Requirement: The records below must be retyped exactly.

Given entries:
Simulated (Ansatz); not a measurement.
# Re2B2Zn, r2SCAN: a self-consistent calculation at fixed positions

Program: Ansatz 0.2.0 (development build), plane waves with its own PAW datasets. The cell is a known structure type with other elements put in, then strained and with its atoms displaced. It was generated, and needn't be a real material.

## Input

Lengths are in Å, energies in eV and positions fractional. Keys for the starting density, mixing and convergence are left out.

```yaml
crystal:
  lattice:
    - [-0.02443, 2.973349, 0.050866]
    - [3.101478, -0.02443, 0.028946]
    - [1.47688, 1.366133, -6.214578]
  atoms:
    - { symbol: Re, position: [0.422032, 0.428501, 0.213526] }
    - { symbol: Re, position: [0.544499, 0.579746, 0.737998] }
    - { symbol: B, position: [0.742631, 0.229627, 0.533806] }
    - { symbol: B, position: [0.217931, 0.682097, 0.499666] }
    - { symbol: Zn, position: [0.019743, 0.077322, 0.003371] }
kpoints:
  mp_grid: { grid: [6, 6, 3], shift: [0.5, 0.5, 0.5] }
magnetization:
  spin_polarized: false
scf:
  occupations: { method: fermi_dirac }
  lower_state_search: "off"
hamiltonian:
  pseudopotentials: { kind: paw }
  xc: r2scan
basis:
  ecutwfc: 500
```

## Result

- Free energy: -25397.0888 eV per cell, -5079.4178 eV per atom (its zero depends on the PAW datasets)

Response box:
Simulated (Ansatz); not a measurement.
# Re2B2Zn, r2SCAN: a self-consistent calculation at fixed positions

Program: Ansatz 0.2.0 (development build), plane waves with its own PAW datasets. The cell is a known structure type with other elements put in, then strained and with its atoms displaced. It was generated, and needn't be a real material.

## Input

Lengths are in Å, energies in eV and positions fractional. Keys for the starting density, mixing and convergence are left out.

```yaml
crystal:
  lattice:
    - [-0.02443, 2.973349, 0.050866]
    - [3.101478, -0.02443, 0.028946]
    - [1.47688, 1.366133, -6.214578]
  atoms:
    - { symbol: Re, position: [0.422032, 0.428501, 0.213526] }
    - { symbol: Re, position: [0.544499, 0.579746, 0.737998] }
    - { symbol: B, position: [0.742631, 0.229627, 0.533806] }
    - { symbol: B, position: [0.217931, 0.682097, 0.499666] }
    - { symbol: Zn, position: [0.019743, 0.077322, 0.003371] }
kpoints:
  mp_grid: { grid: [6, 6, 3], shift: [0.5, 0.5, 0.5] }
magnetization:
  spin_polarized: false
scf:
  occupations: { method: fermi_dirac }
  lower_state_search: "off"
hamiltonian:
  pseudopotentials: { kind: paw }
  xc: r2scan
basis:
  ecutwfc: 500
```

## Result

- Free energy: -25397.0888 eV per cell, -5079.4178 eV per atom (its zero depends on the PAW datasets)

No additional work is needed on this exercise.